» **Work request**
Of the entries below, return exactly those lines that fall between the one containing "pressures at the seed" and the one containing "## Self-heating of the growth face", the two end lines included.

» **Source information**
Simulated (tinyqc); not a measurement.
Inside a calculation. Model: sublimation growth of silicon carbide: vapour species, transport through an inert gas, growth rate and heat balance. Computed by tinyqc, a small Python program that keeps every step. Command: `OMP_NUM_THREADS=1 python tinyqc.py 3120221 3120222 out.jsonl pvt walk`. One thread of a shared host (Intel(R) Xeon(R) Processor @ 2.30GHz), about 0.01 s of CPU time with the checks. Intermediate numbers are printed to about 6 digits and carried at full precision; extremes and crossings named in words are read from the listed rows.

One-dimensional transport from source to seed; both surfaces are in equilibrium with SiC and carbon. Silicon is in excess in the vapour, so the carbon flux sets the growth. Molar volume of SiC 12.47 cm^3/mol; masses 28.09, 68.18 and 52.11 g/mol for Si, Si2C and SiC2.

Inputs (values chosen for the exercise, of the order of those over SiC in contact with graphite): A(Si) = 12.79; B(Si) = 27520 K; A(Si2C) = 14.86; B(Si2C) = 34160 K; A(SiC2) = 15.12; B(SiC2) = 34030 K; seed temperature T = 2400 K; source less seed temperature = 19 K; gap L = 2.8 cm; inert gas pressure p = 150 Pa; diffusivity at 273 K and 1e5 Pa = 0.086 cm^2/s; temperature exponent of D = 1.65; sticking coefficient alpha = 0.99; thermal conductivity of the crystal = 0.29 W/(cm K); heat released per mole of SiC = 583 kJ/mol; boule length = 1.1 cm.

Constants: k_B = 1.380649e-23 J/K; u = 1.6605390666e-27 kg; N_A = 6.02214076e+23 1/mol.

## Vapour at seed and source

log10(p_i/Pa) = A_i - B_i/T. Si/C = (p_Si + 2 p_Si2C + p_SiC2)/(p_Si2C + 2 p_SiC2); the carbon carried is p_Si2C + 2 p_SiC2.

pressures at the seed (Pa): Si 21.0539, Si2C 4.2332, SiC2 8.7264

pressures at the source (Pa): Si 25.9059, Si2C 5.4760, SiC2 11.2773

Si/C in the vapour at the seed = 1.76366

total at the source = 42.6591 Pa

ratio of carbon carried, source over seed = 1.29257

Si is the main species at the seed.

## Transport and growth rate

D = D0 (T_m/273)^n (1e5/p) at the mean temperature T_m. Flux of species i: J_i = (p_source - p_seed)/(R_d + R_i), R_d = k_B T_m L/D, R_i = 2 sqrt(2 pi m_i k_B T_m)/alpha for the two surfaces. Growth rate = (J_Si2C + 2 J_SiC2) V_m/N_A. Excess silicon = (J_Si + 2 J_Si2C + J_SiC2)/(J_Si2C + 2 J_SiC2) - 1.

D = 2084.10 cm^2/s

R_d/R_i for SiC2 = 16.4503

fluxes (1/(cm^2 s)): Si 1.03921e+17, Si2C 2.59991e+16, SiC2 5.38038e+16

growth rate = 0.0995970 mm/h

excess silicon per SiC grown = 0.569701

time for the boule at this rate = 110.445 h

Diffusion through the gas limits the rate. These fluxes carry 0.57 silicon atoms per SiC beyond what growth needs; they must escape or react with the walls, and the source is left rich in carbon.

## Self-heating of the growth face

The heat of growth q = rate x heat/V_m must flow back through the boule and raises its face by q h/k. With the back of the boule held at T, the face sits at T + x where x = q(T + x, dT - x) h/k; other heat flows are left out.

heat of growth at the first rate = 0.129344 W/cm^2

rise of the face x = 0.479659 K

» **Written reply**
pressures at the seed (Pa): Si 21.0539, Si2C 4.2332, SiC2 8.7264

pressures at the source (Pa): Si 25.9059, Si2C 5.4760, SiC2 11.2773

Si/C in the vapour at the seed = 1.76366

total at the source = 42.6591 Pa

ratio of carbon carried, source over seed = 1.29257

Si is the main species at the seed.

## Transport and growth rate

D = D0 (T_m/273)^n (1e5/p) at the mean temperature T_m. Flux of species i: J_i = (p_source - p_seed)/(R_d + R_i), R_d = k_B T_m L/D, R_i = 2 sqrt(2 pi m_i k_B T_m)/alpha for the two surfaces. Growth rate = (J_Si2C + 2 J_SiC2) V_m/N_A. Excess silicon = (J_Si + 2 J_Si2C + J_SiC2)/(J_Si2C + 2 J_SiC2) - 1.

D = 2084.10 cm^2/s

R_d/R_i for SiC2 = 16.4503

fluxes (1/(cm^2 s)): Si 1.03921e+17, Si2C 2.59991e+16, SiC2 5.38038e+16

growth rate = 0.0995970 mm/h

excess silicon per SiC grown = 0.569701

time for the boule at this rate = 110.445 h

Diffusion through the gas limits the rate. These fluxes carry 0.57 silicon atoms per SiC beyond what growth needs; they must escape or react with the walls, and the source is left rich in carbon.

## Self-heating of the growth face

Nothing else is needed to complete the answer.